--- START ---
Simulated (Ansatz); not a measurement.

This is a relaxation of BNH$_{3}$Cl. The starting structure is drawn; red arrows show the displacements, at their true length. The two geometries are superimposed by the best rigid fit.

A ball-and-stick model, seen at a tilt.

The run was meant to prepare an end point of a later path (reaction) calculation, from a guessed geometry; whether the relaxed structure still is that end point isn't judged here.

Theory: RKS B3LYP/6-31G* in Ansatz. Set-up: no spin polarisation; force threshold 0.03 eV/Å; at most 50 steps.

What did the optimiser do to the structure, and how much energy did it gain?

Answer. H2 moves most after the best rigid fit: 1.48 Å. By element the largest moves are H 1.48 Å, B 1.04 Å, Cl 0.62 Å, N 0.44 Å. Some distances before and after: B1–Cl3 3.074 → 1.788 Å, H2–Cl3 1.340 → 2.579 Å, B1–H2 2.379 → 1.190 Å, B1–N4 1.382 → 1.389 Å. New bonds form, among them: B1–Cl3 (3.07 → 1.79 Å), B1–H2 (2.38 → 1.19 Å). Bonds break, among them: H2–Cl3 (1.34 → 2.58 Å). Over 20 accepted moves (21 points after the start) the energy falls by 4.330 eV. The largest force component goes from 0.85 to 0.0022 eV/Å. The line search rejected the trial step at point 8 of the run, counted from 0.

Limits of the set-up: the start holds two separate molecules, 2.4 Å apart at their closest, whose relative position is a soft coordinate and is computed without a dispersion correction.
--- END ---

> [Brief]: All that should appear in the response is the run of lines from the first line of the entries through the line containing "Answer. H2 moves", copied exactly.

> [Exercise output]:
Simulated (Ansatz); not a measurement.

This is a relaxation of BNH$_{3}$Cl. The starting structure is drawn; red arrows show the displacements, at their true length. The two geometries are superimposed by the best rigid fit.

A ball-and-stick model, seen at a tilt.

The run was meant to prepare an end point of a later path (reaction) calculation, from a guessed geometry; whether the relaxed structure still is that end point isn't judged here.

Theory: RKS B3LYP/6-31G* in Ansatz. Set-up: no spin polarisation; force threshold 0.03 eV/Å; at most 50 steps.

What did the optimiser do to the structure, and how much energy did it gain?

Answer. H2 moves most after the best rigid fit: 1.48 Å. By element the largest moves are H 1.48 Å, B 1.04 Å, Cl 0.62 Å, N 0.44 Å. Some distances before and after: B1–Cl3 3.074 → 1.788 Å, H2–Cl3 1.340 → 2.579 Å, B1–H2 2.379 → 1.190 Å, B1–N4 1.382 → 1.389 Å. New bonds form, among them: B1–Cl3 (3.07 → 1.79 Å), B1–H2 (2.38 → 1.19 Å). Bonds break, among them: H2–Cl3 (1.34 → 2.58 Å). Over 20 accepted moves (21 points after the start) the energy falls by 4.330 eV. The largest force component goes from 0.85 to 0.0022 eV/Å. The line search rejected the trial step at point 8 of the run, counted from 0.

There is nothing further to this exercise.